▸ Work instruction:
Below are the records; copy exactly the stretch from the line containing "Computed with Ansatz" through the line containing "### 1 The system as given", both ends included, and nothing else.

(Beginning of Entries shown)
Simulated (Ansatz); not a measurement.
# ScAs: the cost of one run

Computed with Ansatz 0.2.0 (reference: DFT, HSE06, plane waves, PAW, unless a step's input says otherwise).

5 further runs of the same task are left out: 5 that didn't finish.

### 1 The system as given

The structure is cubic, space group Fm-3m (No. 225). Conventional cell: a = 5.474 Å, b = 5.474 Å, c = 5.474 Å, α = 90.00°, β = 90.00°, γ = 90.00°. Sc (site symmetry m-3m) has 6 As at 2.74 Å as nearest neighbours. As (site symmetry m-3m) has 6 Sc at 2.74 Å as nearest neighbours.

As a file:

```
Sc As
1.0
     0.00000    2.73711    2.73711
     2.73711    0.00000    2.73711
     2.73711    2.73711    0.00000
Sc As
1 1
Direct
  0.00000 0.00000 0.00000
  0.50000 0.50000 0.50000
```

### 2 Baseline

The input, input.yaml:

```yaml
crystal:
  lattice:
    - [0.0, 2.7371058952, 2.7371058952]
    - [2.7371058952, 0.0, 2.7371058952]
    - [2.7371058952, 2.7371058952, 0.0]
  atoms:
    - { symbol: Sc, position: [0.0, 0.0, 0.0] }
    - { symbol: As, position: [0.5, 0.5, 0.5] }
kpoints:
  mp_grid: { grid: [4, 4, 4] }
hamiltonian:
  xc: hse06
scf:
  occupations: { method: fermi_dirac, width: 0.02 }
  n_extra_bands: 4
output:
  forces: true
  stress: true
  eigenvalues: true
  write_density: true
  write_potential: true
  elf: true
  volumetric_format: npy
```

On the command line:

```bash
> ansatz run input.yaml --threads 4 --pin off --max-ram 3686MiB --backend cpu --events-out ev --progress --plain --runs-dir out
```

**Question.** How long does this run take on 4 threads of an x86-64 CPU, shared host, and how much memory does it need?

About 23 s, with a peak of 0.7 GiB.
(End of Entries shown)

▸ Solution:
Computed with Ansatz 0.2.0 (reference: DFT, HSE06, plane waves, PAW, unless a step's input says otherwise).

5 further runs of the same task are left out: 5 that didn't finish.

### 1 The system as given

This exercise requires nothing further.